**Listed entries:**
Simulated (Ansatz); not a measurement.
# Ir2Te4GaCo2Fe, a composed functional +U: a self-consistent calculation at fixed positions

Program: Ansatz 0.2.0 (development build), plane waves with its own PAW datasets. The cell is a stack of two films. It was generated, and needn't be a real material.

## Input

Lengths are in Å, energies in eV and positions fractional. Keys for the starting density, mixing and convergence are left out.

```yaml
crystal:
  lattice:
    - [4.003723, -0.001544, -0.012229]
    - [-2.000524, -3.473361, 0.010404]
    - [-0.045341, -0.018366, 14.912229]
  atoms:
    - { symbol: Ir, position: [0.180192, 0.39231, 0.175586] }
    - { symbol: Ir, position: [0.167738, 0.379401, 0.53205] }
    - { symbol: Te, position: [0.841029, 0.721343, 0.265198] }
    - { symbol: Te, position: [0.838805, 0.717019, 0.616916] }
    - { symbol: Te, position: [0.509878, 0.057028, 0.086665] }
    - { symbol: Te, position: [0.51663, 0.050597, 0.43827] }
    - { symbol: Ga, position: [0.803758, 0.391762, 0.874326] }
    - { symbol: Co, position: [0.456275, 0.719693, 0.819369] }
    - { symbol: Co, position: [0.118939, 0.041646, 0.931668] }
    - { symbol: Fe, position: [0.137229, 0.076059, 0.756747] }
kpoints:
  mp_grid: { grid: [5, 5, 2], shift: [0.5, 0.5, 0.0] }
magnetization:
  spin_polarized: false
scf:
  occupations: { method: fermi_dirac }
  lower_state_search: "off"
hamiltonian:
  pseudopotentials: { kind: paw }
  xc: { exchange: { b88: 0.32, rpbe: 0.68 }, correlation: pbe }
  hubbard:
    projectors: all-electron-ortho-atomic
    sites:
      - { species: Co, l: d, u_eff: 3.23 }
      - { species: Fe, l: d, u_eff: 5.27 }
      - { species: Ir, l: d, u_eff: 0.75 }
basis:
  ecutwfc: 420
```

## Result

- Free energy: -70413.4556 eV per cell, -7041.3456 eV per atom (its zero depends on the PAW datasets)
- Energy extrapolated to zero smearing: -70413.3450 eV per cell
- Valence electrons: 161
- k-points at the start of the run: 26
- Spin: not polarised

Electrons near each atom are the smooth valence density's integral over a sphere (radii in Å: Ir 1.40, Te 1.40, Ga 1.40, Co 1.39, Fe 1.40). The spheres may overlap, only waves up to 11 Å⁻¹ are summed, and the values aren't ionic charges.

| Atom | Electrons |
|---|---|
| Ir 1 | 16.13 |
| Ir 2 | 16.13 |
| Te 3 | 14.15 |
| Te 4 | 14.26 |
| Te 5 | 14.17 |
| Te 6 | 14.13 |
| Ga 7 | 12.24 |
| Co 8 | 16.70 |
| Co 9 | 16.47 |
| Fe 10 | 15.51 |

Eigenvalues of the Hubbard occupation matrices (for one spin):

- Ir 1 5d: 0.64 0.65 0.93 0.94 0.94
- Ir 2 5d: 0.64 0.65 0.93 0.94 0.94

**Work request:** In the material above, locate the line containing "6 | 14.13 |" and the line containing "- Ir 1 5d: 0.64 0.65 0.93 0.94 0.94". Transcribe exactly those two lines and every line between them, and nothing more.

**Response:**
| Te 6 | 14.13 |
| Ga 7 | 12.24 |
| Co 8 | 16.70 |
| Co 9 | 16.47 |
| Fe 10 | 15.51 |

Eigenvalues of the Hubbard occupation matrices (for one spin):

- Ir 1 5d: 0.64 0.65 0.93 0.94 0.94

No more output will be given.